Write out exactly the lines below that run from the one containing "Born–Oppenheimer molecular dynamics" through the one containing "Frames 10 fs apart, positions in Å.", both included, with no other lines.

BEGIN Exercise data
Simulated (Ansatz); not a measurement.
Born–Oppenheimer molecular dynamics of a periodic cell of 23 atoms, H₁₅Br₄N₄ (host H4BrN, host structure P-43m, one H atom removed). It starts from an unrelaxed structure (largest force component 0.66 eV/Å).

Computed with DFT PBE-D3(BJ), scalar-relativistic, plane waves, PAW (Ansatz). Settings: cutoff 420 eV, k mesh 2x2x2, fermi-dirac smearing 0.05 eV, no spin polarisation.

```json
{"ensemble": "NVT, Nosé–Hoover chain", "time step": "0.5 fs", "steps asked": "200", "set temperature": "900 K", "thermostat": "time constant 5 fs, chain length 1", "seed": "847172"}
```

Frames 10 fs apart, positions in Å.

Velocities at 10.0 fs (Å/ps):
END Exercise data

_Worked solution_:
Born–Oppenheimer molecular dynamics of a periodic cell of 23 atoms, H₁₅Br₄N₄ (host H4BrN, host structure P-43m, one H atom removed). It starts from an unrelaxed structure (largest force component 0.66 eV/Å).

Computed with DFT PBE-D3(BJ), scalar-relativistic, plane waves, PAW (Ansatz). Settings: cutoff 420 eV, k mesh 2x2x2, fermi-dirac smearing 0.05 eV, no spin polarisation.

```json
{"ensemble": "NVT, Nosé–Hoover chain", "time step": "0.5 fs", "steps asked": "200", "set temperature": "900 K", "thermostat": "time constant 5 fs, chain length 1", "seed": "847172"}
```

Frames 10 fs apart, positions in Å.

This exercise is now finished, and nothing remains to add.